Work instruction -> Set down, exactly, every line from the top of the listing through the one holding "The numbers are".

Supplied data ->
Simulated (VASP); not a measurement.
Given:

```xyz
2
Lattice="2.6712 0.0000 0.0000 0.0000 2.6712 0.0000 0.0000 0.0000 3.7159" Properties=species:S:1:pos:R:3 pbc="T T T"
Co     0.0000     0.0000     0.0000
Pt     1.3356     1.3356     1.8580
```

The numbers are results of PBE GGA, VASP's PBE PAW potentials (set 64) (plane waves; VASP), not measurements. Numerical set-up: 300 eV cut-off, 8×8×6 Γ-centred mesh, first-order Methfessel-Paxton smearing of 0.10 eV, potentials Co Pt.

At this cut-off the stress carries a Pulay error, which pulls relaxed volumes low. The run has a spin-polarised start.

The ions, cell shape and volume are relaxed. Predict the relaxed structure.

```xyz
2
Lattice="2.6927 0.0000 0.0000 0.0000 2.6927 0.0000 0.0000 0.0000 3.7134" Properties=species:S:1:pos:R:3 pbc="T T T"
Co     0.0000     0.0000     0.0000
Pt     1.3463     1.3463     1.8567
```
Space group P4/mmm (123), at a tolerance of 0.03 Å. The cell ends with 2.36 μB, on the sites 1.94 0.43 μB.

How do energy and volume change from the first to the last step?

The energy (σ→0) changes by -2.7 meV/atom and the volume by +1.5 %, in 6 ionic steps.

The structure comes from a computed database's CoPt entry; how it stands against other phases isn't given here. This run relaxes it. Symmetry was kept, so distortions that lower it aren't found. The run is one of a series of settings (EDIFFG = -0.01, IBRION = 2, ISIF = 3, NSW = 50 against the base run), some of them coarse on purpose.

Response area ->
Simulated (VASP); not a measurement.
Given:

```xyz
2
Lattice="2.6712 0.0000 0.0000 0.0000 2.6712 0.0000 0.0000 0.0000 3.7159" Properties=species:S:1:pos:R:3 pbc="T T T"
Co     0.0000     0.0000     0.0000
Pt     1.3356     1.3356     1.8580
```

The numbers are results of PBE GGA, VASP's PBE PAW potentials (set 64) (plane waves; VASP), not measurements. Numerical set-up: 300 eV cut-off, 8×8×6 Γ-centred mesh, first-order Methfessel-Paxton smearing of 0.10 eV, potentials Co Pt.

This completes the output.